PROVIDED MATERIAL >>
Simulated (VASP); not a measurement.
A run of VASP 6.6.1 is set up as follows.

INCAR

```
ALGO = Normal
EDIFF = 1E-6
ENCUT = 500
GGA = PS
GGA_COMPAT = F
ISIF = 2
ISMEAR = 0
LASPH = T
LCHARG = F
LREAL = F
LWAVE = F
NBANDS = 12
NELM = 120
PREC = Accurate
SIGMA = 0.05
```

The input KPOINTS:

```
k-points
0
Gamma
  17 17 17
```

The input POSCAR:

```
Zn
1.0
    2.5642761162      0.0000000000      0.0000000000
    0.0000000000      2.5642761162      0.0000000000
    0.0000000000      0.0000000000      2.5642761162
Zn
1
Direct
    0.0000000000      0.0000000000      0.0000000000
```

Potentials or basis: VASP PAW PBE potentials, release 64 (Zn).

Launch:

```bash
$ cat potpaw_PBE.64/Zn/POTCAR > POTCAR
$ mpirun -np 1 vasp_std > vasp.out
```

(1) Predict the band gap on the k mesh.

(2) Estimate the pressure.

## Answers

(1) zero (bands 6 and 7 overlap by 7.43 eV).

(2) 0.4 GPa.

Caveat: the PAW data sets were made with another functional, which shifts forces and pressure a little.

ACTION ITEM >> Copy out the material in its entirety. Keep it exact.

EXERCISE RESULT >>
Simulated (VASP); not a measurement.
A run of VASP 6.6.1 is set up as follows.

INCAR

```
ALGO = Normal
EDIFF = 1E-6
ENCUT = 500
GGA = PS
GGA_COMPAT = F
ISIF = 2
ISMEAR = 0
LASPH = T
LCHARG = F
LREAL = F
LWAVE = F
NBANDS = 12
NELM = 120
PREC = Accurate
SIGMA = 0.05
```

The input KPOINTS:

```
k-points
0
Gamma
  17 17 17
```

The input POSCAR:

```
Zn
1.0
    2.5642761162      0.0000000000      0.0000000000
    0.0000000000      2.5642761162      0.0000000000
    0.0000000000      0.0000000000      2.5642761162
Zn
1
Direct
    0.0000000000      0.0000000000      0.0000000000
```

Potentials or basis: VASP PAW PBE potentials, release 64 (Zn).

Launch:

```bash
$ cat potpaw_PBE.64/Zn/POTCAR > POTCAR
$ mpirun -np 1 vasp_std > vasp.out
```

(1) Predict the band gap on the k mesh.

(2) Estimate the pressure.

## Answers

(1) zero (bands 6 and 7 overlap by 7.43 eV).

(2) 0.4 GPa.

Caveat: the PAW data sets were made with another functional, which shifts forces and pressure a little.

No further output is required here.